## Data to examine
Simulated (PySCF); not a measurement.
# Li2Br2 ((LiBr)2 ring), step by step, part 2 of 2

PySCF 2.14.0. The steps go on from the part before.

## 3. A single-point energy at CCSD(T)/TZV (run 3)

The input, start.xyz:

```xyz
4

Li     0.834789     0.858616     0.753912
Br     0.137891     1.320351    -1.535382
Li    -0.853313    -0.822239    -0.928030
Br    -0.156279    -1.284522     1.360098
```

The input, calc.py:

## Work order
The records above must be repeated exactly, in their entirety.

## Exercise response
Simulated (PySCF); not a measurement.
# Li2Br2 ((LiBr)2 ring), step by step, part 2 of 2

PySCF 2.14.0. The steps go on from the part before.

## 3. A single-point energy at CCSD(T)/TZV (run 3)

The input, start.xyz:

```xyz
4

Li     0.834789     0.858616     0.753912
Br     0.137891     1.320351    -1.535382
Li    -0.853313    -0.822239    -0.928030
Br    -0.156279    -1.284522     1.360098
```

The input, calc.py:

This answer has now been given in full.